**Work item**
Please restate exactly what appears in the records below from the first line to the line where "14.08 | 14.60 |" is, that line included.

**Recorded data**
◆ ◆ ◆ ◆ ◆

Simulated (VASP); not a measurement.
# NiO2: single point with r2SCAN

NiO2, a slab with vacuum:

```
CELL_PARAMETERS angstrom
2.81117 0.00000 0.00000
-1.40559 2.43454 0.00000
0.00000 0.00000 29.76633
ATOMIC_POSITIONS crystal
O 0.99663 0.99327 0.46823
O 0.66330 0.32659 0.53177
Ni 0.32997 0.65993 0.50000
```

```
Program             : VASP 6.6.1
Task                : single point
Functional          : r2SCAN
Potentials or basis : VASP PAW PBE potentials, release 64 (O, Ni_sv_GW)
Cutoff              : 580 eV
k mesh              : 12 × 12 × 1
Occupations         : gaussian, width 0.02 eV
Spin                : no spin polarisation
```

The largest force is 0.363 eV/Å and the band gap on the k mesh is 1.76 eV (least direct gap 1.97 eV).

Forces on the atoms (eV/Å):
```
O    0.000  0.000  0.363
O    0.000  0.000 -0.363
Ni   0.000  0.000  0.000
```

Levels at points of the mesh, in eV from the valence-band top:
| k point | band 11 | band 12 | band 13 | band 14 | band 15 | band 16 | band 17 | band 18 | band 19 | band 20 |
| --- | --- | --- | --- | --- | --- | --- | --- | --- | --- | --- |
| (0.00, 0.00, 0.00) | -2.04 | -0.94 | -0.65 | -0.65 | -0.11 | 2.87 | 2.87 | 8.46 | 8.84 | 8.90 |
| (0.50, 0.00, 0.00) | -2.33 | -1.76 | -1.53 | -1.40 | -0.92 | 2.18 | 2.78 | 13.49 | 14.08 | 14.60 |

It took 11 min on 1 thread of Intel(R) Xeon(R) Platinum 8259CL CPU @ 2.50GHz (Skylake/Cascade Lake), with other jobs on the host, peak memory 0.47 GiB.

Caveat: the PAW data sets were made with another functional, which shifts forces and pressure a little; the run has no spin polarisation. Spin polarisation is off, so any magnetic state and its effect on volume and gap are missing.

◆ ◆ ◆ ◆ ◆

**Written response**
Simulated (VASP); not a measurement.
# NiO2: single point with r2SCAN

NiO2, a slab with vacuum:

```
CELL_PARAMETERS angstrom
2.81117 0.00000 0.00000
-1.40559 2.43454 0.00000
0.00000 0.00000 29.76633
ATOMIC_POSITIONS crystal
O 0.99663 0.99327 0.46823
O 0.66330 0.32659 0.53177
Ni 0.32997 0.65993 0.50000
```

```
Program             : VASP 6.6.1
Task                : single point
Functional          : r2SCAN
Potentials or basis : VASP PAW PBE potentials, release 64 (O, Ni_sv_GW)
Cutoff              : 580 eV
k mesh              : 12 × 12 × 1
Occupations         : gaussian, width 0.02 eV
Spin                : no spin polarisation
```

The largest force is 0.363 eV/Å and the band gap on the k mesh is 1.76 eV (least direct gap 1.97 eV).

Forces on the atoms (eV/Å):
```
O    0.000  0.000  0.363
O    0.000  0.000 -0.363
Ni   0.000  0.000  0.000
```

Levels at points of the mesh, in eV from the valence-band top:
| k point | band 11 | band 12 | band 13 | band 14 | band 15 | band 16 | band 17 | band 18 | band 19 | band 20 |
| --- | --- | --- | --- | --- | --- | --- | --- | --- | --- | --- |
| (0.00, 0.00, 0.00) | -2.04 | -0.94 | -0.65 | -0.65 | -0.11 | 2.87 | 2.87 | 8.46 | 8.84 | 8.90 |
| (0.50, 0.00, 0.00) | -2.33 | -1.76 | -1.53 | -1.40 | -0.92 | 2.18 | 2.78 | 13.49 | 14.08 | 14.60 |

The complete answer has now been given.